» **Required action**:
Stop at the line containing "The start was": every line of the listing from the first up to that one must be set down exactly.

» **Record set**:
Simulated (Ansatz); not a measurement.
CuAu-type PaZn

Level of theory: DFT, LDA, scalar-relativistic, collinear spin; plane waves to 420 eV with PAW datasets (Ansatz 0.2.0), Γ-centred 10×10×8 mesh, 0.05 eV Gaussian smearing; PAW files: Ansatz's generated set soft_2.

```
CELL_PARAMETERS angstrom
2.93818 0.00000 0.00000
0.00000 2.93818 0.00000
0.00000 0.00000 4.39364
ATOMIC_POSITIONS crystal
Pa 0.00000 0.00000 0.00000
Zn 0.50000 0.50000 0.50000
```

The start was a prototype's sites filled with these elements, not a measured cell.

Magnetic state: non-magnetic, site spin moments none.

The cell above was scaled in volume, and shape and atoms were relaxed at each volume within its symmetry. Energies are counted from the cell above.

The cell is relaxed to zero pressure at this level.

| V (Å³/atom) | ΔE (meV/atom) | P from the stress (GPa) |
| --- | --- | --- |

» **Your solution**:
Simulated (Ansatz); not a measurement.
CuAu-type PaZn

Level of theory: DFT, LDA, scalar-relativistic, collinear spin; plane waves to 420 eV with PAW datasets (Ansatz 0.2.0), Γ-centred 10×10×8 mesh, 0.05 eV Gaussian smearing; PAW files: Ansatz's generated set soft_2.

```
CELL_PARAMETERS angstrom
2.93818 0.00000 0.00000
0.00000 2.93818 0.00000
0.00000 0.00000 4.39364
ATOMIC_POSITIONS crystal
Pa 0.00000 0.00000 0.00000
Zn 0.50000 0.50000 0.50000
```

The start was a prototype's sites filled with these elements, not a measured cell.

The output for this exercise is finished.